(Available data Opens)

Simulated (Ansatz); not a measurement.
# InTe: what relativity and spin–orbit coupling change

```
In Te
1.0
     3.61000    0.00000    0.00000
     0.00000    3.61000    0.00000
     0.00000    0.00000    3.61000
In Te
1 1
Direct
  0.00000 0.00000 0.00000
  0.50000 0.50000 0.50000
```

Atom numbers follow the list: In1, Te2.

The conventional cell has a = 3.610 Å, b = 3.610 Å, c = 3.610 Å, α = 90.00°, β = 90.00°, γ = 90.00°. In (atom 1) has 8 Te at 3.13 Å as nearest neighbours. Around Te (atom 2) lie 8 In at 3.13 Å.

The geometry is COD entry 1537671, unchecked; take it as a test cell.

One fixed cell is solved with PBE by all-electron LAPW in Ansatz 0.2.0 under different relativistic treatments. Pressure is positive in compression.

(Available data Closes)

▸ **Task item**
Exactly repeat the lines above, from the opening line through the one with "The geometry is", and include nothing else.

▸ **Answer area**
Simulated (Ansatz); not a measurement.
# InTe: what relativity and spin–orbit coupling change

```
In Te
1.0
     3.61000    0.00000    0.00000
     0.00000    3.61000    0.00000
     0.00000    0.00000    3.61000
In Te
1 1
Direct
  0.00000 0.00000 0.00000
  0.50000 0.50000 0.50000
```

Atom numbers follow the list: In1, Te2.

The conventional cell has a = 3.610 Å, b = 3.610 Å, c = 3.610 Å, α = 90.00°, β = 90.00°, γ = 90.00°. In (atom 1) has 8 Te at 3.13 Å as nearest neighbours. Around Te (atom 2) lie 8 In at 3.13 Å.

The geometry is COD entry 1537671, unchecked; take it as a test cell.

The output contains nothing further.